Transcribe the listing from its top line through the line with "Barriers: single points". Keep it exact, both ends included, and add nothing.

═════ Provided data ═════
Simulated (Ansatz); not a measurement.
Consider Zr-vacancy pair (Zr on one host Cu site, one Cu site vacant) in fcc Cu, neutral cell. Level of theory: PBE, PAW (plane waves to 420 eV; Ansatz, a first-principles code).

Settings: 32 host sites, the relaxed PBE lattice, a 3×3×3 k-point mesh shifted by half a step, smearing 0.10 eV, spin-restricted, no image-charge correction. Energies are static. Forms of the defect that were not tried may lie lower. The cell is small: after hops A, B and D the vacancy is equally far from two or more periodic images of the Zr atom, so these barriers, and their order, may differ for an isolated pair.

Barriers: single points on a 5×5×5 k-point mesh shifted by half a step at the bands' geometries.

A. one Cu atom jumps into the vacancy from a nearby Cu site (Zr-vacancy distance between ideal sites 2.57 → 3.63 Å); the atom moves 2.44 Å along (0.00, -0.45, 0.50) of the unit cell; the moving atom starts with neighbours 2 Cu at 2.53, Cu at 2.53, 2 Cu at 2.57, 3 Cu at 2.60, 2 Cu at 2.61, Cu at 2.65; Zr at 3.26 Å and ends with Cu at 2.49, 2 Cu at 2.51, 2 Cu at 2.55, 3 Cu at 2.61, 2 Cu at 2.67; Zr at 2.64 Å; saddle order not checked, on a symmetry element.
═════

Written solution:
Simulated (Ansatz); not a measurement.
Consider Zr-vacancy pair (Zr on one host Cu site, one Cu site vacant) in fcc Cu, neutral cell. Level of theory: PBE, PAW (plane waves to 420 eV; Ansatz, a first-principles code).

Settings: 32 host sites, the relaxed PBE lattice, a 3×3×3 k-point mesh shifted by half a step, smearing 0.10 eV, spin-restricted, no image-charge correction. Energies are static. Forms of the defect that were not tried may lie lower. The cell is small: after hops A, B and D the vacancy is equally far from two or more periodic images of the Zr atom, so these barriers, and their order, may differ for an isolated pair.

Barriers: single points on a 5×5×5 k-point mesh shifted by half a step at the bands' geometries.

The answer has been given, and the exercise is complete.